Data for review:
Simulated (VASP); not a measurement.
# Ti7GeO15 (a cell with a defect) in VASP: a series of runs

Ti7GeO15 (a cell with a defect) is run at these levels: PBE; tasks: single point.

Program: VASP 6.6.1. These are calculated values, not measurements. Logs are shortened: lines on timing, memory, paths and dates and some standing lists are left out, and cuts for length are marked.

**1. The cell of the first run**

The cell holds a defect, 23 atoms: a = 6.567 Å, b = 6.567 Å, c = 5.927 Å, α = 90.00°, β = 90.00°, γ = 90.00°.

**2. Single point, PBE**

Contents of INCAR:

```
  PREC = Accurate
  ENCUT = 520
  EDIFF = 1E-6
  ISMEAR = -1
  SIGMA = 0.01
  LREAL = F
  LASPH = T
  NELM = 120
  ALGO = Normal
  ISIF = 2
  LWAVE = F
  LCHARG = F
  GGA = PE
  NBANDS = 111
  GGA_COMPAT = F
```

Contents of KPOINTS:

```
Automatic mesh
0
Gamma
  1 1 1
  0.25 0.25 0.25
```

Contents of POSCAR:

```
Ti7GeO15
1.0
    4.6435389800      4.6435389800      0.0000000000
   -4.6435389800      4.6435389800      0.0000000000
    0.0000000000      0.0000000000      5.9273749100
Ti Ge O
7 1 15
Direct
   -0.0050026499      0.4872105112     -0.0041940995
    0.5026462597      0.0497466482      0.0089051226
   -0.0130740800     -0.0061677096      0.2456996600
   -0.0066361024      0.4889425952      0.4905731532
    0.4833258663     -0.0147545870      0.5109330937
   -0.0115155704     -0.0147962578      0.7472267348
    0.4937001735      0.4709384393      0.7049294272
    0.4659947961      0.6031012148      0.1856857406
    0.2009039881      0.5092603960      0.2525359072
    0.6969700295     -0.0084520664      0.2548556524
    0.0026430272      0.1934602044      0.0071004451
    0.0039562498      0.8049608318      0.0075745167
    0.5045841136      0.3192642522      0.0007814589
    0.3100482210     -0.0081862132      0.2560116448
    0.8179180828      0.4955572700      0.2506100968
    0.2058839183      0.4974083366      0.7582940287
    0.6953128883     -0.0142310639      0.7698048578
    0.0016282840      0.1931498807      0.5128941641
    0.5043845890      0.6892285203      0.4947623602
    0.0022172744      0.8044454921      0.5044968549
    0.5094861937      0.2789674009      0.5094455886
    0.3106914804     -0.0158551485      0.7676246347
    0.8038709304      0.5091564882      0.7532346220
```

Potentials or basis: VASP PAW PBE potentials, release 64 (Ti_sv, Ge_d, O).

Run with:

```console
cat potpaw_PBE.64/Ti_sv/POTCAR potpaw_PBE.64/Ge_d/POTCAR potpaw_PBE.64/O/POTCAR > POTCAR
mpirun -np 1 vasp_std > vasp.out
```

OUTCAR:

Work item: Set down the lines of the listing word for word, from its first line through the line containing "Ti7GeO15 (a cell with a defect) is". Both of those lines belong in the answer, and no others do.

Written response:
Simulated (VASP); not a measurement.
# Ti7GeO15 (a cell with a defect) in VASP: a series of runs

Ti7GeO15 (a cell with a defect) is run at these levels: PBE; tasks: single point.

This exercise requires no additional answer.